**Work request:** Copy the data below in full, exactly as it appears.

**Record excerpts:**
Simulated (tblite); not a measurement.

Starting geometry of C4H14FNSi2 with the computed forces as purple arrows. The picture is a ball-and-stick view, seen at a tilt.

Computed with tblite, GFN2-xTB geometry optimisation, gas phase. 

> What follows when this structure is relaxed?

**Exercise output:**
Simulated (tblite); not a measurement.

Starting geometry of C4H14FNSi2 with the computed forces as purple arrows. The picture is a ball-and-stick view, seen at a tilt.

Computed with tblite, GFN2-xTB geometry optimisation, gas phase. 

> What follows when this structure is relaxed?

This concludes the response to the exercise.